# Data section
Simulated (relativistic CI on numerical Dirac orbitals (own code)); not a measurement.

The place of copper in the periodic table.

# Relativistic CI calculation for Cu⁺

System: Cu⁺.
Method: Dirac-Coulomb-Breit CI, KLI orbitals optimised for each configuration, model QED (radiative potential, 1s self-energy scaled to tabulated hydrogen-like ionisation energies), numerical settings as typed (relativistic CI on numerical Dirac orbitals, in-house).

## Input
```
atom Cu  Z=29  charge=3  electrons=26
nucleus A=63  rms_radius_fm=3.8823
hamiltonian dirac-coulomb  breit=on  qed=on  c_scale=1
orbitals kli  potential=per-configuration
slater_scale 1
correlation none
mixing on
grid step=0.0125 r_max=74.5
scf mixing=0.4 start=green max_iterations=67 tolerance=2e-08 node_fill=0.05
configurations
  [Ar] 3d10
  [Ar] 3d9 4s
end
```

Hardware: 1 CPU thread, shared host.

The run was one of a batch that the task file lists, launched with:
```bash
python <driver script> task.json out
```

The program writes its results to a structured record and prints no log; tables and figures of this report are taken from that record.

# Work order
Copy out the whole listing exactly as given.

# Response area
Simulated (relativistic CI on numerical Dirac orbitals (own code)); not a measurement.

The place of copper in the periodic table.

# Relativistic CI calculation for Cu⁺

System: Cu⁺.
Method: Dirac-Coulomb-Breit CI, KLI orbitals optimised for each configuration, model QED (radiative potential, 1s self-energy scaled to tabulated hydrogen-like ionisation energies), numerical settings as typed (relativistic CI on numerical Dirac orbitals, in-house).

## Input
```
atom Cu  Z=29  charge=3  electrons=26
nucleus A=63  rms_radius_fm=3.8823
hamiltonian dirac-coulomb  breit=on  qed=on  c_scale=1
orbitals kli  potential=per-configuration
slater_scale 1
correlation none
mixing on
grid step=0.0125 r_max=74.5
scf mixing=0.4 start=green max_iterations=67 tolerance=2e-08 node_fill=0.05
configurations
  [Ar] 3d10
  [Ar] 3d9 4s
end
```

Hardware: 1 CPU thread, shared host.

The run was one of a batch that the task file lists, launched with:
```bash
python <driver script> task.json out
```

The program writes its results to a structured record and prints no log; tables and figures of this report are taken from that record.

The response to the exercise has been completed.